▶ INFORMATION SUPPLIED
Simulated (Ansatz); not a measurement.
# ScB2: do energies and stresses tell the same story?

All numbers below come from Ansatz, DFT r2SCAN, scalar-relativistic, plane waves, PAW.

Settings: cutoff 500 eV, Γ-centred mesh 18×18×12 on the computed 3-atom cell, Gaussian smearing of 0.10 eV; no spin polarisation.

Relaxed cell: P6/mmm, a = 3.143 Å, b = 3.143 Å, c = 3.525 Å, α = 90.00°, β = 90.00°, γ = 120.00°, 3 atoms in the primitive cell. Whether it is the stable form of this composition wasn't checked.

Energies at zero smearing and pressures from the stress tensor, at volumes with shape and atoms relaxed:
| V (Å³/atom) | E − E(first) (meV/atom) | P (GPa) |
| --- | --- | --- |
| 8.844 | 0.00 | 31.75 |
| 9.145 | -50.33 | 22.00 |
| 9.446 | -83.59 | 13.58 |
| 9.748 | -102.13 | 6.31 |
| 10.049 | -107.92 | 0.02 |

▶ ASSIGNMENT
Restate each entry exactly, skipping none.

▶ YOUR SOLUTION
Simulated (Ansatz); not a measurement.
# ScB2: do energies and stresses tell the same story?

All numbers below come from Ansatz, DFT r2SCAN, scalar-relativistic, plane waves, PAW.

Settings: cutoff 500 eV, Γ-centred mesh 18×18×12 on the computed 3-atom cell, Gaussian smearing of 0.10 eV; no spin polarisation.

Relaxed cell: P6/mmm, a = 3.143 Å, b = 3.143 Å, c = 3.525 Å, α = 90.00°, β = 90.00°, γ = 120.00°, 3 atoms in the primitive cell. Whether it is the stable form of this composition wasn't checked.

Energies at zero smearing and pressures from the stress tensor, at volumes with shape and atoms relaxed:
| V (Å³/atom) | E − E(first) (meV/atom) | P (GPa) |
| --- | --- | --- |
| 8.844 | 0.00 | 31.75 |
| 9.145 | -50.33 | 22.00 |
| 9.446 | -83.59 | 13.58 |
| 9.748 | -102.13 | 6.31 |
| 10.049 | -107.92 | 0.02 |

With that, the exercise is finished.